Reproduce the records below exactly as given.

╭─ Provided records
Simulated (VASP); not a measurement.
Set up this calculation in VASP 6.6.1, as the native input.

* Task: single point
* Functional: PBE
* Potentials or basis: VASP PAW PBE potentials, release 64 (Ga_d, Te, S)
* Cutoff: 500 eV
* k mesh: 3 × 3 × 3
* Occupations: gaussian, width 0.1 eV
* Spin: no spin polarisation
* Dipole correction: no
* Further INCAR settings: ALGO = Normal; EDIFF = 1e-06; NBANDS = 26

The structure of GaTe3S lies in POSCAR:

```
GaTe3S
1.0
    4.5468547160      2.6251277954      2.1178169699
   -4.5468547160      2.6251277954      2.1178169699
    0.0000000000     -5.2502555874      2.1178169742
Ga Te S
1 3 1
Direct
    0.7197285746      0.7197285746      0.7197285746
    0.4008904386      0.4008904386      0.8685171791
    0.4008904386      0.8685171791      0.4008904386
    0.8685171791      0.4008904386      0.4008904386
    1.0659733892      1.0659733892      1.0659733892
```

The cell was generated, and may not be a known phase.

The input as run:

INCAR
╰─

* **Answer section**:
Simulated (VASP); not a measurement.
Set up this calculation in VASP 6.6.1, as the native input.

* Task: single point
* Functional: PBE
* Potentials or basis: VASP PAW PBE potentials, release 64 (Ga_d, Te, S)
* Cutoff: 500 eV
* k mesh: 3 × 3 × 3
* Occupations: gaussian, width 0.1 eV
* Spin: no spin polarisation
* Dipole correction: no
* Further INCAR settings: ALGO = Normal; EDIFF = 1e-06; NBANDS = 26

The structure of GaTe3S lies in POSCAR:

```
GaTe3S
1.0
    4.5468547160      2.6251277954      2.1178169699
   -4.5468547160      2.6251277954      2.1178169699
    0.0000000000     -5.2502555874      2.1178169742
Ga Te S
1 3 1
Direct
    0.7197285746      0.7197285746      0.7197285746
    0.4008904386      0.4008904386      0.8685171791
    0.4008904386      0.8685171791      0.4008904386
    0.8685171791      0.4008904386      0.4008904386
    1.0659733892      1.0659733892      1.0659733892
```

The cell was generated, and may not be a known phase.

The input as run:

INCAR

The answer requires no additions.